__DATA FOR REVIEW__.
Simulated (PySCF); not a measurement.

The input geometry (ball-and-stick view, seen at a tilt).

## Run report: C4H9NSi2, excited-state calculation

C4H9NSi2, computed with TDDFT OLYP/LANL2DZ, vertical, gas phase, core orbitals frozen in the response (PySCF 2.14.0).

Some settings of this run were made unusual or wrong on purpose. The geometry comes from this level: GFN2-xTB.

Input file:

__WORK TASK__. All of the records shown above should be reproduced exactly.

__ANSWER BOX__.
Simulated (PySCF); not a measurement.

The input geometry (ball-and-stick view, seen at a tilt).

## Run report: C4H9NSi2, excited-state calculation

C4H9NSi2, computed with TDDFT OLYP/LANL2DZ, vertical, gas phase, core orbitals frozen in the response (PySCF 2.14.0).

Some settings of this run were made unusual or wrong on purpose. The geometry comes from this level: GFN2-xTB.

Input file:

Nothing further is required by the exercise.